EXERCISE |
Print the data that follows exactly as it stands, from its first line through the line containing "and model mobilities**", and stop there.

□ □ □ □ □ □ □

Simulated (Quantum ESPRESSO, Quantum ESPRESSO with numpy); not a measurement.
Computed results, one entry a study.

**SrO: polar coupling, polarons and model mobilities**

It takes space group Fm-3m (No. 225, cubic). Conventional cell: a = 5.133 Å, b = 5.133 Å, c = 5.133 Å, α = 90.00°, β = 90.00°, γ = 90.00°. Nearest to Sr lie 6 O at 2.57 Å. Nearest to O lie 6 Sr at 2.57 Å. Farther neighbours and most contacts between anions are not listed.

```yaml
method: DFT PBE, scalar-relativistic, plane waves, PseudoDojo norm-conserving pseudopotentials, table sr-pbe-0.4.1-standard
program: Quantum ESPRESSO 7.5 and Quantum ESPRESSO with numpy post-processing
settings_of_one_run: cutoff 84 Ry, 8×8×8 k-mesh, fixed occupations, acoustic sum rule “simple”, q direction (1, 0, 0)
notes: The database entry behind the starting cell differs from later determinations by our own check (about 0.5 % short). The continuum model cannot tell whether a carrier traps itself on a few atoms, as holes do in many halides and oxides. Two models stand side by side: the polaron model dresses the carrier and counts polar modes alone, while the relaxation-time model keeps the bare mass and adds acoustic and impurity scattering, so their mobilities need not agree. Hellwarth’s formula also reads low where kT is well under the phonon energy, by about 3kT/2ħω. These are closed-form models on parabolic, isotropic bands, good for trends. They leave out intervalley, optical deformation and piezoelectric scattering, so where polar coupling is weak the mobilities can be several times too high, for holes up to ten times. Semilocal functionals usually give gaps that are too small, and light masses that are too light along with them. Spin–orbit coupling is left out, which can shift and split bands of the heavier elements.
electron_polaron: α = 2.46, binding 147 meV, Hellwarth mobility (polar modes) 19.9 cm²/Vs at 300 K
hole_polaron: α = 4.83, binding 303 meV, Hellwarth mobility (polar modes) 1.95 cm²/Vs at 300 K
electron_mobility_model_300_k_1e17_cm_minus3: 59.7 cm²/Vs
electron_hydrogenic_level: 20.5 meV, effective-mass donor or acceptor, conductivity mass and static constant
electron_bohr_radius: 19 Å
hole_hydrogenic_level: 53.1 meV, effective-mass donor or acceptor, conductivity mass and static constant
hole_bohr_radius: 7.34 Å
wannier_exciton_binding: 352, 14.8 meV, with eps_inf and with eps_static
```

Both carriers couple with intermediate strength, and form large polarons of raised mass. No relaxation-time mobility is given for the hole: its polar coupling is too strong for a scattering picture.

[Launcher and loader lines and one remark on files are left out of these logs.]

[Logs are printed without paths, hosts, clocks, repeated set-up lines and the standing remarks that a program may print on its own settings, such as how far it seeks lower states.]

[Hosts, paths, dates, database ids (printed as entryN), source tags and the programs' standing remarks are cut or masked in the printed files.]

□ □ □ □ □ □ □

ANSWER AREA |
Simulated (Quantum ESPRESSO, Quantum ESPRESSO with numpy); not a measurement.
Computed results, one entry a study.

**SrO: polar coupling, polarons and model mobilities**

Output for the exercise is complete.